* TASK ITEM: Make an exact copy of the records below. Include every line.

#### RECORDED INFORMATION

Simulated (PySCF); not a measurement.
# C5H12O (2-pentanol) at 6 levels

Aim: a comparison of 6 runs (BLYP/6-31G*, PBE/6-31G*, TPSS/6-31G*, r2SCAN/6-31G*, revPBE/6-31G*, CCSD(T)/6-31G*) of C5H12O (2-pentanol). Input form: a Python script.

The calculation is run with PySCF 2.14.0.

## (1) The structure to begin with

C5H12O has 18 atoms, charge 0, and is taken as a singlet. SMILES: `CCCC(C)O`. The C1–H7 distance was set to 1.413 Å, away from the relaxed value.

########

* TASK ANSWER:
Simulated (PySCF); not a measurement.
# C5H12O (2-pentanol) at 6 levels

Aim: a comparison of 6 runs (BLYP/6-31G*, PBE/6-31G*, TPSS/6-31G*, r2SCAN/6-31G*, revPBE/6-31G*, CCSD(T)/6-31G*) of C5H12O (2-pentanol). Input form: a Python script.

The calculation is run with PySCF 2.14.0.

## (1) The structure to begin with

C5H12O has 18 atoms, charge 0, and is taken as a singlet. SMILES: `CCCC(C)O`. The C1–H7 distance was set to 1.413 Å, away from the relaxed value.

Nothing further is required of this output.